| Supplied data |
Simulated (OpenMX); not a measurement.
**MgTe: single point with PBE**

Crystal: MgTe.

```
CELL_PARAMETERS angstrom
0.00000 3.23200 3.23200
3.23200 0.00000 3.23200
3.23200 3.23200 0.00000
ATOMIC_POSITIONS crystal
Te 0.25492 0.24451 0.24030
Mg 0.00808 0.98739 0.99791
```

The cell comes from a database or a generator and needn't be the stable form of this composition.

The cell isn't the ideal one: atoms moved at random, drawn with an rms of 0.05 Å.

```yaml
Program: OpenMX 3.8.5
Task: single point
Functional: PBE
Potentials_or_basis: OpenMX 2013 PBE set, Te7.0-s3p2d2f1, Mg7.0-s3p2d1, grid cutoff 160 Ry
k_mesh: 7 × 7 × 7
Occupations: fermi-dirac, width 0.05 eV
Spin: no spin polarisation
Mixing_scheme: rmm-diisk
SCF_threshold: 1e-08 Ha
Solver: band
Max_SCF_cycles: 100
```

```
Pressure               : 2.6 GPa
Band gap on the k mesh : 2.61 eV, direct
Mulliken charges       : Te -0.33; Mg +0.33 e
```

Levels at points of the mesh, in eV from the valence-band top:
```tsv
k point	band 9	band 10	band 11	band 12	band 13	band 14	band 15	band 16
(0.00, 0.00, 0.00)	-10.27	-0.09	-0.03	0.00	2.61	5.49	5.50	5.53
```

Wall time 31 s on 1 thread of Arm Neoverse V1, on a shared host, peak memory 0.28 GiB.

| Work order |
Only the lines from the first line of the material above through the line that contains "The cell comes" should be quoted, each one exactly.

| Answer section |
Simulated (OpenMX); not a measurement.
**MgTe: single point with PBE**

Crystal: MgTe.

```
CELL_PARAMETERS angstrom
0.00000 3.23200 3.23200
3.23200 0.00000 3.23200
3.23200 3.23200 0.00000
ATOMIC_POSITIONS crystal
Te 0.25492 0.24451 0.24030
Mg 0.00808 0.98739 0.99791
```

The cell comes from a database or a generator and needn't be the stable form of this composition.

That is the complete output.